▶ Exercise:
Where the material below has a line containing "-67.63 | VN(s), V₂O₄(s), V(s) |", start repeating exactly, and keep going through the line containing "-41.69 | VN(s), V₂O₄(s), V(s) |", with no other lines.

▶ Data provided:
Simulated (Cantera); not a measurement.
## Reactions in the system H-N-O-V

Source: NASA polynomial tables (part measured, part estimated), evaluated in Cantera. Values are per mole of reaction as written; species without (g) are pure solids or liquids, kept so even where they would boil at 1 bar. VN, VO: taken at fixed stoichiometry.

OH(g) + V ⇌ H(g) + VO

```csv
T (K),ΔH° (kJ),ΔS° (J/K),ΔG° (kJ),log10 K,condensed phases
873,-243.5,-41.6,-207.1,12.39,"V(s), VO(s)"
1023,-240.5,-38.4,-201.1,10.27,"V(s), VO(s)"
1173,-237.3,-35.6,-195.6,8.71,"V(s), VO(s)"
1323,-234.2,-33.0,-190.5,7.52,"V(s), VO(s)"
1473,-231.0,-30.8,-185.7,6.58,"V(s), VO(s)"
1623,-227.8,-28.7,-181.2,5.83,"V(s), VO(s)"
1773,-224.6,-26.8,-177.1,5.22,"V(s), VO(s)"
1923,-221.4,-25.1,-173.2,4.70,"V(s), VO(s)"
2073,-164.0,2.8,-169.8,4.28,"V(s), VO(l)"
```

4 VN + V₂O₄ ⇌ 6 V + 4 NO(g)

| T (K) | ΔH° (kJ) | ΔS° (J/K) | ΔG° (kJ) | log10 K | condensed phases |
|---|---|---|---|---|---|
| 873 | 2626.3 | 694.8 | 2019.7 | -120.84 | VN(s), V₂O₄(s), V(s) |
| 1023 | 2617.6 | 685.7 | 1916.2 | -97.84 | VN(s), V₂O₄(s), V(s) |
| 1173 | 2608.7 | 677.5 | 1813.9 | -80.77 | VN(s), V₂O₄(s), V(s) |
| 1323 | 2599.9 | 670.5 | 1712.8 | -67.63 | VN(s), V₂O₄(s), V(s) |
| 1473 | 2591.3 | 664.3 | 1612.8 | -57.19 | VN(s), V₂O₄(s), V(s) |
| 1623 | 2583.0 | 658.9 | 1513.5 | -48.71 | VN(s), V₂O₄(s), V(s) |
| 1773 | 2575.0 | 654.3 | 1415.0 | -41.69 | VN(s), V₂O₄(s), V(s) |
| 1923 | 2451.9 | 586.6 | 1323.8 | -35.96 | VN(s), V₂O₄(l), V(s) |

▶ Exercise output:
| 1323 | 2599.9 | 670.5 | 1712.8 | -67.63 | VN(s), V₂O₄(s), V(s) |
| 1473 | 2591.3 | 664.3 | 1612.8 | -57.19 | VN(s), V₂O₄(s), V(s) |
| 1623 | 2583.0 | 658.9 | 1513.5 | -48.71 | VN(s), V₂O₄(s), V(s) |
| 1773 | 2575.0 | 654.3 | 1415.0 | -41.69 | VN(s), V₂O₄(s), V(s) |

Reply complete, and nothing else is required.